*WORK TASK*.
Repeat verbatim only the lines from the opening of the material below through the one that contains "17.7 | -6.15 |".

*RECORD EXTRACTS*.
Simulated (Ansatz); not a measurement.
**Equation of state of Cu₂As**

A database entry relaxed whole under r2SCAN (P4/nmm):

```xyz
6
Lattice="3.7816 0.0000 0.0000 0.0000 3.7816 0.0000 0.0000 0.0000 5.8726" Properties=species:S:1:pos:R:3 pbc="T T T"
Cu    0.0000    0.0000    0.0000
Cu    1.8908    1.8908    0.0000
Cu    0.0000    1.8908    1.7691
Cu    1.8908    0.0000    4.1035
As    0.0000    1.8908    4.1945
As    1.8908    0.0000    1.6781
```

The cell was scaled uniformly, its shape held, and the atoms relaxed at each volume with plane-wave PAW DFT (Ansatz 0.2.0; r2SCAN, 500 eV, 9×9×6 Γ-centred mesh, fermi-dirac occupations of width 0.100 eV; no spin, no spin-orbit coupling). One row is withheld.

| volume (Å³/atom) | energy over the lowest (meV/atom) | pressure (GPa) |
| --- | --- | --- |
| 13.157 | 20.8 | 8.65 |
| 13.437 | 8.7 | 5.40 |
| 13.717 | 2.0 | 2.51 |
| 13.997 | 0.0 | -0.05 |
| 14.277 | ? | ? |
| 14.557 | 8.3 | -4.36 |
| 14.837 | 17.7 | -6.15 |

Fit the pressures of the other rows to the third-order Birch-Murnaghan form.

*EXERCISE SOLUTION*.
Simulated (Ansatz); not a measurement.
**Equation of state of Cu₂As**

A database entry relaxed whole under r2SCAN (P4/nmm):

```xyz
6
Lattice="3.7816 0.0000 0.0000 0.0000 3.7816 0.0000 0.0000 0.0000 5.8726" Properties=species:S:1:pos:R:3 pbc="T T T"
Cu    0.0000    0.0000    0.0000
Cu    1.8908    1.8908    0.0000
Cu    0.0000    1.8908    1.7691
Cu    1.8908    0.0000    4.1035
As    0.0000    1.8908    4.1945
As    1.8908    0.0000    1.6781
```

The cell was scaled uniformly, its shape held, and the atoms relaxed at each volume with plane-wave PAW DFT (Ansatz 0.2.0; r2SCAN, 500 eV, 9×9×6 Γ-centred mesh, fermi-dirac occupations of width 0.100 eV; no spin, no spin-orbit coupling). One row is withheld.

| volume (Å³/atom) | energy over the lowest (meV/atom) | pressure (GPa) |
| --- | --- | --- |
| 13.157 | 20.8 | 8.65 |
| 13.437 | 8.7 | 5.40 |
| 13.717 | 2.0 | 2.51 |
| 13.997 | 0.0 | -0.05 |
| 14.277 | ? | ? |
| 14.557 | 8.3 | -4.36 |
| 14.837 | 17.7 | -6.15 |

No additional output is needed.